[[ Entries supplied, beginning ]]

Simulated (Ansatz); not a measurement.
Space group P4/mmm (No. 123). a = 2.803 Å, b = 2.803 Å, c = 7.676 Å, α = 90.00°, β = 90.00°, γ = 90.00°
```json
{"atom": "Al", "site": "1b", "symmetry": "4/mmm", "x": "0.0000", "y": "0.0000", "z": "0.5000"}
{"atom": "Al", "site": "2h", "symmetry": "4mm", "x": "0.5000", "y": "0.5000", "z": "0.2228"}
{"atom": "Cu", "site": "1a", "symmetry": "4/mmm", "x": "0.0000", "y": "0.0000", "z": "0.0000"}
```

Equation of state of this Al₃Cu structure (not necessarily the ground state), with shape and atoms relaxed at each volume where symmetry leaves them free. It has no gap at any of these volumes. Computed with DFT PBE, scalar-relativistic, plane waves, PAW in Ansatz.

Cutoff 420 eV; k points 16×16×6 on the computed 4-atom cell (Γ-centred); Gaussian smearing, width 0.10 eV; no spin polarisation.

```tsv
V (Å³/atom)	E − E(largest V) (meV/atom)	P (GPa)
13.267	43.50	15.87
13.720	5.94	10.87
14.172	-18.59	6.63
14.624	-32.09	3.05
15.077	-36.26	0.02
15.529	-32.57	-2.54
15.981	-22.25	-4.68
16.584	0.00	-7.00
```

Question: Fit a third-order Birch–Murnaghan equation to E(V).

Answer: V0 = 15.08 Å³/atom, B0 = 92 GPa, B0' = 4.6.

[[ Entries supplied, end ]]

Required action:
Starting with the first line of the entries and ending with the line that has "Question: Fit a", copy each line exactly and add nothing.

Exercise output:
Simulated (Ansatz); not a measurement.
Space group P4/mmm (No. 123). a = 2.803 Å, b = 2.803 Å, c = 7.676 Å, α = 90.00°, β = 90.00°, γ = 90.00°
```json
{"atom": "Al", "site": "1b", "symmetry": "4/mmm", "x": "0.0000", "y": "0.0000", "z": "0.5000"}
{"atom": "Al", "site": "2h", "symmetry": "4mm", "x": "0.5000", "y": "0.5000", "z": "0.2228"}
{"atom": "Cu", "site": "1a", "symmetry": "4/mmm", "x": "0.0000", "y": "0.0000", "z": "0.0000"}
```

Equation of state of this Al₃Cu structure (not necessarily the ground state), with shape and atoms relaxed at each volume where symmetry leaves them free. It has no gap at any of these volumes. Computed with DFT PBE, scalar-relativistic, plane waves, PAW in Ansatz.

Cutoff 420 eV; k points 16×16×6 on the computed 4-atom cell (Γ-centred); Gaussian smearing, width 0.10 eV; no spin polarisation.

```tsv
V (Å³/atom)	E − E(largest V) (meV/atom)	P (GPa)
13.267	43.50	15.87
13.720	5.94	10.87
14.172	-18.59	6.63
14.624	-32.09	3.05
15.077	-36.26	0.02
15.529	-32.57	-2.54
15.981	-22.25	-4.68
16.584	0.00	-7.00
```

Question: Fit a third-order Birch–Murnaghan equation to E(V).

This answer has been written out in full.